■ **Work task**
Your answer should be the full set of records, printed exactly as they stand.

□ □ □ □

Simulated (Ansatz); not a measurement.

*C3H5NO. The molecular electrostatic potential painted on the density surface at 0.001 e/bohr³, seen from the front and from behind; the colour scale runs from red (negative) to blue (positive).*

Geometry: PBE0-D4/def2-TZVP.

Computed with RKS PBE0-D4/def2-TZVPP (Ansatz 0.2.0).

□ □ □ □

■ **Task result**
Simulated (Ansatz); not a measurement.

*C3H5NO. The molecular electrostatic potential painted on the density surface at 0.001 e/bohr³, seen from the front and from behind; the colour scale runs from red (negative) to blue (positive).*

Geometry: PBE0-D4/def2-TZVP.

Computed with RKS PBE0-D4/def2-TZVPP (Ansatz 0.2.0).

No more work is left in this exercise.